● **PROVIDED MATERIAL**:
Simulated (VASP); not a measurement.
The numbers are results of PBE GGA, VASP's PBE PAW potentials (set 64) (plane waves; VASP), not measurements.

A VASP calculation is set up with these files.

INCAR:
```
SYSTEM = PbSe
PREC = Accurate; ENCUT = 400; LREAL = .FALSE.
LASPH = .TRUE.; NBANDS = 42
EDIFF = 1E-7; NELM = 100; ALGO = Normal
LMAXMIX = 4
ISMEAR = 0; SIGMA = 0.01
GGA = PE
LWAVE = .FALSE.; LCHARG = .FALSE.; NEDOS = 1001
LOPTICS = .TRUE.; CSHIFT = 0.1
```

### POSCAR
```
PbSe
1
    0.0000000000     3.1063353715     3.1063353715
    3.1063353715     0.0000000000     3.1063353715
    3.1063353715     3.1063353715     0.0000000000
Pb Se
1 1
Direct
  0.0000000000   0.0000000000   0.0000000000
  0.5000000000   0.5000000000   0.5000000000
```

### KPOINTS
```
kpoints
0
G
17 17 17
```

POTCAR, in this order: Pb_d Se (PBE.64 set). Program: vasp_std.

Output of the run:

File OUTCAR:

● **WORK REQUEST**: Write out only the lines from the very start of the entries above to the line that includes "Output of the", both ends included, each one unchanged.

● **EXERCISE ANSWER**:
Simulated (VASP); not a measurement.
The numbers are results of PBE GGA, VASP's PBE PAW potentials (set 64) (plane waves; VASP), not measurements.

A VASP calculation is set up with these files.

INCAR:
```
SYSTEM = PbSe
PREC = Accurate; ENCUT = 400; LREAL = .FALSE.
LASPH = .TRUE.; NBANDS = 42
EDIFF = 1E-7; NELM = 100; ALGO = Normal
LMAXMIX = 4
ISMEAR = 0; SIGMA = 0.01
GGA = PE
LWAVE = .FALSE.; LCHARG = .FALSE.; NEDOS = 1001
LOPTICS = .TRUE.; CSHIFT = 0.1
```

### POSCAR
```
PbSe
1
    0.0000000000     3.1063353715     3.1063353715
    3.1063353715     0.0000000000     3.1063353715
    3.1063353715     3.1063353715     0.0000000000
Pb Se
1 1
Direct
  0.0000000000   0.0000000000   0.0000000000
  0.5000000000   0.5000000000   0.5000000000
```

### KPOINTS
```
kpoints
0
G
17 17 17
```

POTCAR, in this order: Pb_d Se (PBE.64 set). Program: vasp_std.

Output of the run:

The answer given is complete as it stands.